→ **WORK REQUEST**: Using the entries that follow, write out the line containing "Long-wave Fourier components", the line containing "3.75 | -2.94 |", and every line between them, exactly and nothing else.

→ **INFORMATION SHOWN**:
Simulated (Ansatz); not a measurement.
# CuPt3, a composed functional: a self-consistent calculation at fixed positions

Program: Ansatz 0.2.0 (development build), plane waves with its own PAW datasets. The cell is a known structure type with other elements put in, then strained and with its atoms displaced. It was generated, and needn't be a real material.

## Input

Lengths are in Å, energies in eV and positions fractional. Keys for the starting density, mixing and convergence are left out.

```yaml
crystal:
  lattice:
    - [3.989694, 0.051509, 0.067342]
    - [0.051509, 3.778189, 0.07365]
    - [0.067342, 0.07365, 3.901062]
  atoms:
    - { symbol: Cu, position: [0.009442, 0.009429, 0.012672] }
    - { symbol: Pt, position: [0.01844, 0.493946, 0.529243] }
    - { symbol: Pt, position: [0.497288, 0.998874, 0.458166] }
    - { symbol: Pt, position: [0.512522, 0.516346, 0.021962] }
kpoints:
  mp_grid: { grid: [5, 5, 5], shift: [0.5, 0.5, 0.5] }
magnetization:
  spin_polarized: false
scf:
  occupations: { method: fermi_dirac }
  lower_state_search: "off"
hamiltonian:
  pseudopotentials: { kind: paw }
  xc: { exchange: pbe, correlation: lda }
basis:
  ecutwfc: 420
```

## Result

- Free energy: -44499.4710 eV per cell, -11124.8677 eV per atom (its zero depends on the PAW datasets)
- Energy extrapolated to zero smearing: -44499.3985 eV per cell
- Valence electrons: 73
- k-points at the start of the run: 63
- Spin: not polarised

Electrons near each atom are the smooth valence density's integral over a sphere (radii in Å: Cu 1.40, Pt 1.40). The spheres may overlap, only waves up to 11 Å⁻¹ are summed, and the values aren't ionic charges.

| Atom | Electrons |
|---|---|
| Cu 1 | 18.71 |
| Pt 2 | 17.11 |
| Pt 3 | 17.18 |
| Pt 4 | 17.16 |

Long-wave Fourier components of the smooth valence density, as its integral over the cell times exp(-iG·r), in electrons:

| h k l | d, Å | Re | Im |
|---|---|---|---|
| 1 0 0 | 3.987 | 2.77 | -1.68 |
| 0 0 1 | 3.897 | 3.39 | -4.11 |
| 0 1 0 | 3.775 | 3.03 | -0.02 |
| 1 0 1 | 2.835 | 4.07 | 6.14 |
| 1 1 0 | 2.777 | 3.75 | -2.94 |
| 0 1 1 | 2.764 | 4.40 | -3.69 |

→ **EXERCISE RESPONSE**:
Long-wave Fourier components of the smooth valence density, as its integral over the cell times exp(-iG·r), in electrons:

| h k l | d, Å | Re | Im |
|---|---|---|---|
| 1 0 0 | 3.987 | 2.77 | -1.68 |
| 0 0 1 | 3.897 | 3.39 | -4.11 |
| 0 1 0 | 3.775 | 3.03 | -0.02 |
| 1 0 1 | 2.835 | 4.07 | 6.14 |
| 1 1 0 | 2.777 | 3.75 | -2.94 |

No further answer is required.